**ASSIGNMENT:** The answer consists solely of the listing's lines from the first through the line containing "The starting cell", each reproduced exactly.

**GIVEN DATA:**
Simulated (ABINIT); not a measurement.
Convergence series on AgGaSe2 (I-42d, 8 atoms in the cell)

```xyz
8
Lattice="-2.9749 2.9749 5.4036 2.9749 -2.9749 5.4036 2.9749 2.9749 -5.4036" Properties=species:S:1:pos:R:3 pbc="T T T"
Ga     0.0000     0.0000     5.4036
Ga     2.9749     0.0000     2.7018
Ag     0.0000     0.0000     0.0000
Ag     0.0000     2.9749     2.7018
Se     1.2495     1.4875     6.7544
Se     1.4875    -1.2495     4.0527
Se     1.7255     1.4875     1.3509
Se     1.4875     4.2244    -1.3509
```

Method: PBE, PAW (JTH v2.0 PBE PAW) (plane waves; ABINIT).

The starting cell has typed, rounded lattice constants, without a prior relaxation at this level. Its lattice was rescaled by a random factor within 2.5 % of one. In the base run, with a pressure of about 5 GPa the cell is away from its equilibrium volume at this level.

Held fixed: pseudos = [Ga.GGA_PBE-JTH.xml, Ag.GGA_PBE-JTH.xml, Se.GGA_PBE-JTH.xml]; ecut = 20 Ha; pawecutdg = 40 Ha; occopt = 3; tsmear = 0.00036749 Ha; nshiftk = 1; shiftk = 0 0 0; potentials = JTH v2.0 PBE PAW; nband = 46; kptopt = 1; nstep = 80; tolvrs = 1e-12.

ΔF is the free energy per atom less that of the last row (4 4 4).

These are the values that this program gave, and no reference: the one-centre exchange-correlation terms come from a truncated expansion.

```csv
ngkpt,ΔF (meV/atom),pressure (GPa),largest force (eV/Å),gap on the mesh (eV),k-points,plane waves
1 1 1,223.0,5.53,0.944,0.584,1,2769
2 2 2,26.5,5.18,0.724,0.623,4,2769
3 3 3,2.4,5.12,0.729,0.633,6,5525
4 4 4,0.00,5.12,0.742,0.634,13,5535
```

**ANSWER AREA:**
Simulated (ABINIT); not a measurement.
Convergence series on AgGaSe2 (I-42d, 8 atoms in the cell)

```xyz
8
Lattice="-2.9749 2.9749 5.4036 2.9749 -2.9749 5.4036 2.9749 2.9749 -5.4036" Properties=species:S:1:pos:R:3 pbc="T T T"
Ga     0.0000     0.0000     5.4036
Ga     2.9749     0.0000     2.7018
Ag     0.0000     0.0000     0.0000
Ag     0.0000     2.9749     2.7018
Se     1.2495     1.4875     6.7544
Se     1.4875    -1.2495     4.0527
Se     1.7255     1.4875     1.3509
Se     1.4875     4.2244    -1.3509
```

Method: PBE, PAW (JTH v2.0 PBE PAW) (plane waves; ABINIT).

The starting cell has typed, rounded lattice constants, without a prior relaxation at this level. Its lattice was rescaled by a random factor within 2.5 % of one. In the base run, with a pressure of about 5 GPa the cell is away from its equilibrium volume at this level.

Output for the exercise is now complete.